Set down all of the data that follows, keeping every character.

> Provided records
※

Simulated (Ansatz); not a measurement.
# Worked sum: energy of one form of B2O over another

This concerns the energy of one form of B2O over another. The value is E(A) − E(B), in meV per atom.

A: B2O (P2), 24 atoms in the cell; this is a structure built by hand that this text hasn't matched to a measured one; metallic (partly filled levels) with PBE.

※

> Task solution
Simulated (Ansatz); not a measurement.
# Worked sum: energy of one form of B2O over another

This concerns the energy of one form of B2O over another. The value is E(A) − E(B), in meV per atom.

A: B2O (P2), 24 atoms in the cell; this is a structure built by hand that this text hasn't matched to a measured one; metallic (partly filled levels) with PBE.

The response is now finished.